» Work task: Set down all the lines below, each one exactly as shown.

» Given entries:
*** Begin section ***

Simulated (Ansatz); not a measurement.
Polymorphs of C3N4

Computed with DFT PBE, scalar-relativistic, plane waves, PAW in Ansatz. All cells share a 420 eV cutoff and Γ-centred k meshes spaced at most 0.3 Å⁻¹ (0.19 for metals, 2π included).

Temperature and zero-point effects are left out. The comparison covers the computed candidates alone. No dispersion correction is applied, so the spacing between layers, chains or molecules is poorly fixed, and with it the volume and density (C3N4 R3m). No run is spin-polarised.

*** End section ***

» Answer area:
Simulated (Ansatz); not a measurement.
Polymorphs of C3N4

Computed with DFT PBE, scalar-relativistic, plane waves, PAW in Ansatz. All cells share a 420 eV cutoff and Γ-centred k meshes spaced at most 0.3 Å⁻¹ (0.19 for metals, 2π included).

Temperature and zero-point effects are left out. The comparison covers the computed candidates alone. No dispersion correction is applied, so the spacing between layers, chains or molecules is poorly fixed, and with it the volume and density (C3N4 R3m). No run is spin-polarised.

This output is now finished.